MATERIAL SHOWN:
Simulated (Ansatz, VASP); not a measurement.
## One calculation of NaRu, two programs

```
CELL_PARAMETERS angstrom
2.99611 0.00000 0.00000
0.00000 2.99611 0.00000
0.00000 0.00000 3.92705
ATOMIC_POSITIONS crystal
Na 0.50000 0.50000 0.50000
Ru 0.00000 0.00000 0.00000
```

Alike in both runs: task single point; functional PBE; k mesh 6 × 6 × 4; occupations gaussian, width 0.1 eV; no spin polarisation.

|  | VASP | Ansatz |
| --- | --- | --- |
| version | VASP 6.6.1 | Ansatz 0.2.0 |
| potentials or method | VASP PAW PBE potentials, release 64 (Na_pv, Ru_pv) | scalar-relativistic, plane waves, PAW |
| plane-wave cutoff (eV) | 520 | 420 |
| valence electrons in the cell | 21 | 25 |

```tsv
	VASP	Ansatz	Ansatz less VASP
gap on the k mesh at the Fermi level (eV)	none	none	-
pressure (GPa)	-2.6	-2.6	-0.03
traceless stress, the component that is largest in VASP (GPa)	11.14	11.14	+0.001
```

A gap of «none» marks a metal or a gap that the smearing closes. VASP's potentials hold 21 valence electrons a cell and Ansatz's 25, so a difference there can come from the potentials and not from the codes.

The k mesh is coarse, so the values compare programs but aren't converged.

ACTIVITY: Your answer should consist of the lines from the line with "## One calculation of NaRu, two programs" to the line with "from the codes." above, repeated exactly, both ends included.

REPLY:
## One calculation of NaRu, two programs

```
CELL_PARAMETERS angstrom
2.99611 0.00000 0.00000
0.00000 2.99611 0.00000
0.00000 0.00000 3.92705
ATOMIC_POSITIONS crystal
Na 0.50000 0.50000 0.50000
Ru 0.00000 0.00000 0.00000
```

Alike in both runs: task single point; functional PBE; k mesh 6 × 6 × 4; occupations gaussian, width 0.1 eV; no spin polarisation.

|  | VASP | Ansatz |
| --- | --- | --- |
| version | VASP 6.6.1 | Ansatz 0.2.0 |
| potentials or method | VASP PAW PBE potentials, release 64 (Na_pv, Ru_pv) | scalar-relativistic, plane waves, PAW |
| plane-wave cutoff (eV) | 520 | 420 |
| valence electrons in the cell | 21 | 25 |

```tsv
	VASP	Ansatz	Ansatz less VASP
gap on the k mesh at the Fermi level (eV)	none	none	-
pressure (GPa)	-2.6	-2.6	-0.03
traceless stress, the component that is largest in VASP (GPa)	11.14	11.14	+0.001
```

A gap of «none» marks a metal or a gap that the smearing closes. VASP's potentials hold 21 valence electrons a cell and Ansatz's 25, so a difference there can come from the potentials and not from the codes.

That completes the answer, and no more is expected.